<<<<

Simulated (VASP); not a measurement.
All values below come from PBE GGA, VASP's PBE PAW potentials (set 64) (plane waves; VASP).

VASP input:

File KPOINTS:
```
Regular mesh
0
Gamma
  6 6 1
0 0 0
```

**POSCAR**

>>>>

### WORK ORDER
All of the lines above must be returned exactly as they stand.

### ANSWER SECTION
Simulated (VASP); not a measurement.
All values below come from PBE GGA, VASP's PBE PAW potentials (set 64) (plane waves; VASP).

VASP input:

File KPOINTS:
```
Regular mesh
0
Gamma
  6 6 1
0 0 0
```

**POSCAR**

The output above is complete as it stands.